────────────────

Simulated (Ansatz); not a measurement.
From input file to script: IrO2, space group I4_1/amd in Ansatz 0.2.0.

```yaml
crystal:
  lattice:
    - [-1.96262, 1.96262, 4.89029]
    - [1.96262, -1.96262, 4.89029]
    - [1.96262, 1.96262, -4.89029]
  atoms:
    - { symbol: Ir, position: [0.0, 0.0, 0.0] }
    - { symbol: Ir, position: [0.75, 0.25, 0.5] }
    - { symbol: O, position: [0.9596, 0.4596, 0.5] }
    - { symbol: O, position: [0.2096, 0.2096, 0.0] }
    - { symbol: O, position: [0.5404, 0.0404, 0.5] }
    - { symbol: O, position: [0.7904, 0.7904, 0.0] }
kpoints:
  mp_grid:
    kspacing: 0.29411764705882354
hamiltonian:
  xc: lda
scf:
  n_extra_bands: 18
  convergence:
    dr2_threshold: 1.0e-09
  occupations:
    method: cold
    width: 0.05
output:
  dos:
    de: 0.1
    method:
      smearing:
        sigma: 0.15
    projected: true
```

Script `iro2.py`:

────────────────

Requirement – Your task is to reproduce the entire listing exactly as it appears.

Answer area –
Simulated (Ansatz); not a measurement.
From input file to script: IrO2, space group I4_1/amd in Ansatz 0.2.0.

```yaml
crystal:
  lattice:
    - [-1.96262, 1.96262, 4.89029]
    - [1.96262, -1.96262, 4.89029]
    - [1.96262, 1.96262, -4.89029]
  atoms:
    - { symbol: Ir, position: [0.0, 0.0, 0.0] }
    - { symbol: Ir, position: [0.75, 0.25, 0.5] }
    - { symbol: O, position: [0.9596, 0.4596, 0.5] }
    - { symbol: O, position: [0.2096, 0.2096, 0.0] }
    - { symbol: O, position: [0.5404, 0.0404, 0.5] }
    - { symbol: O, position: [0.7904, 0.7904, 0.0] }
kpoints:
  mp_grid:
    kspacing: 0.29411764705882354
hamiltonian:
  xc: lda
scf:
  n_extra_bands: 18
  convergence:
    dr2_threshold: 1.0e-09
  occupations:
    method: cold
    width: 0.05
output:
  dos:
    de: 0.1
    method:
      smearing:
        sigma: 0.15
    projected: true
```

Script `iro2.py`:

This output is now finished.